*EXERCISE*. Starting at the top of the entries below, set down every line exactly, please, until you reach the line with "Ansatz (an electronic-structure", which is included too.

*INFORMATION PROVIDED*.
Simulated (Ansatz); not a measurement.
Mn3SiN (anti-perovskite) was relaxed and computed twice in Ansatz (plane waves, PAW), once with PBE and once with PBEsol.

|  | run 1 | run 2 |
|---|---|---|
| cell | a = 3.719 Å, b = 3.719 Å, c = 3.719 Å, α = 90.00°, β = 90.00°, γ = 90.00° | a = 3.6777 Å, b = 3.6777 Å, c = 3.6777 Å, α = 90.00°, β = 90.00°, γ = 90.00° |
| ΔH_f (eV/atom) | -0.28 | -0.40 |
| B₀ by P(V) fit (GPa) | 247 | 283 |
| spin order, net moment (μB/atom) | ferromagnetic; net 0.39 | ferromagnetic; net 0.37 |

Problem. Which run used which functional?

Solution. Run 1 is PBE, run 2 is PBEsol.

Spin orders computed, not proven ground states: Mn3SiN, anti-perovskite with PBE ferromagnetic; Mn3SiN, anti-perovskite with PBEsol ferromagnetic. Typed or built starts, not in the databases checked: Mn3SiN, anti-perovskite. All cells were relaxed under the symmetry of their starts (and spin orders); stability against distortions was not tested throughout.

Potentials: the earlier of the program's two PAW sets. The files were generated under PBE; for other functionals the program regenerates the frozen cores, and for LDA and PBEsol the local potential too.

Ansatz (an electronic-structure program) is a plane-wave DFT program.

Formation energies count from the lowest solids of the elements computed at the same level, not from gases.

*ANSWER SECTION*.
Simulated (Ansatz); not a measurement.
Mn3SiN (anti-perovskite) was relaxed and computed twice in Ansatz (plane waves, PAW), once with PBE and once with PBEsol.

|  | run 1 | run 2 |
|---|---|---|
| cell | a = 3.719 Å, b = 3.719 Å, c = 3.719 Å, α = 90.00°, β = 90.00°, γ = 90.00° | a = 3.6777 Å, b = 3.6777 Å, c = 3.6777 Å, α = 90.00°, β = 90.00°, γ = 90.00° |
| ΔH_f (eV/atom) | -0.28 | -0.40 |
| B₀ by P(V) fit (GPa) | 247 | 283 |
| spin order, net moment (μB/atom) | ferromagnetic; net 0.39 | ferromagnetic; net 0.37 |

Problem. Which run used which functional?

Solution. Run 1 is PBE, run 2 is PBEsol.

Spin orders computed, not proven ground states: Mn3SiN, anti-perovskite with PBE ferromagnetic; Mn3SiN, anti-perovskite with PBEsol ferromagnetic. Typed or built starts, not in the databases checked: Mn3SiN, anti-perovskite. All cells were relaxed under the symmetry of their starts (and spin orders); stability against distortions was not tested throughout.

Potentials: the earlier of the program's two PAW sets. The files were generated under PBE; for other functionals the program regenerates the frozen cores, and for LDA and PBEsol the local potential too.

Ansatz (an electronic-structure program) is a plane-wave DFT program.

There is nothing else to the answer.